The reply should consist of every entry, repeated exactly.

--- Provided information Enclosed Below ---

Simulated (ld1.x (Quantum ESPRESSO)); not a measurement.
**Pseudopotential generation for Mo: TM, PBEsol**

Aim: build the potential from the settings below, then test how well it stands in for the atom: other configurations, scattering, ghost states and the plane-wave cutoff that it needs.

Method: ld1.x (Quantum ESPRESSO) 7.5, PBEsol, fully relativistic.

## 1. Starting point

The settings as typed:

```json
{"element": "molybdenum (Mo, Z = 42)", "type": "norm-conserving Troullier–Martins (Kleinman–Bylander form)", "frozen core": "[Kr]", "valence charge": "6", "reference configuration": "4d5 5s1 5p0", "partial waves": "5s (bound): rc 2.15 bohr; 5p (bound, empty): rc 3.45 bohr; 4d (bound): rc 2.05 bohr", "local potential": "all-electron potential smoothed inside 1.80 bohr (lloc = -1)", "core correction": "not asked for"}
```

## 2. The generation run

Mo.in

--- End of Enclosed Provided information ---

Response area:
Simulated (ld1.x (Quantum ESPRESSO)); not a measurement.
**Pseudopotential generation for Mo: TM, PBEsol**

Aim: build the potential from the settings below, then test how well it stands in for the atom: other configurations, scattering, ghost states and the plane-wave cutoff that it needs.

Method: ld1.x (Quantum ESPRESSO) 7.5, PBEsol, fully relativistic.

## 1. Starting point

The settings as typed:

```json
{"element": "molybdenum (Mo, Z = 42)", "type": "norm-conserving Troullier–Martins (Kleinman–Bylander form)", "frozen core": "[Kr]", "valence charge": "6", "reference configuration": "4d5 5s1 5p0", "partial waves": "5s (bound): rc 2.15 bohr; 5p (bound, empty): rc 3.45 bohr; 4d (bound): rc 2.05 bohr", "local potential": "all-electron potential smoothed inside 1.80 bohr (lloc = -1)", "core correction": "not asked for"}
```

## 2. The generation run

Mo.in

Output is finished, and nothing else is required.